[Data extract]:
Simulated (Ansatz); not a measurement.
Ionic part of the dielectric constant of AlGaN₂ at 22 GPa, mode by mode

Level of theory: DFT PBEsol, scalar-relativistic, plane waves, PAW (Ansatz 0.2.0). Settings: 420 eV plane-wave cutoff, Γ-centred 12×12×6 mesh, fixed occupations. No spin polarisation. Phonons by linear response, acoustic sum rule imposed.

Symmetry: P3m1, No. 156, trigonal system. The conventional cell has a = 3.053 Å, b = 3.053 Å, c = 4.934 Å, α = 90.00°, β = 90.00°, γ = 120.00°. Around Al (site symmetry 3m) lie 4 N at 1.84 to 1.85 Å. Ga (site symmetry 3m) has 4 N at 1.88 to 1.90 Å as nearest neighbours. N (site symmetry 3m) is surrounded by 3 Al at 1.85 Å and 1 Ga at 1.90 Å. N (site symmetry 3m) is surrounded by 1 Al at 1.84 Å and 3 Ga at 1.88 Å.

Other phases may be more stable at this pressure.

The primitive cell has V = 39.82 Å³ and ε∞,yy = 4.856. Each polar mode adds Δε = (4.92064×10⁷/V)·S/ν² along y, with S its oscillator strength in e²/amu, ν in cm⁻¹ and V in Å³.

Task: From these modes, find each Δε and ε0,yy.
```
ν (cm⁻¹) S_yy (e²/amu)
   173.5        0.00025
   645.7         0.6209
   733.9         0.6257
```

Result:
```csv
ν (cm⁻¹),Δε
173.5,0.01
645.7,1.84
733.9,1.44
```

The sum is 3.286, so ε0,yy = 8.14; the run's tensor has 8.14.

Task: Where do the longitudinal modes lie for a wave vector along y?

[Required action]: What is needed is every line from the start of the entries through the line containing "Level of theory: DFT", returned word for word and nothing else.

[Reply]:
Simulated (Ansatz); not a measurement.
Ionic part of the dielectric constant of AlGaN₂ at 22 GPa, mode by mode

Level of theory: DFT PBEsol, scalar-relativistic, plane waves, PAW (Ansatz 0.2.0). Settings: 420 eV plane-wave cutoff, Γ-centred 12×12×6 mesh, fixed occupations. No spin polarisation. Phonons by linear response, acoustic sum rule imposed.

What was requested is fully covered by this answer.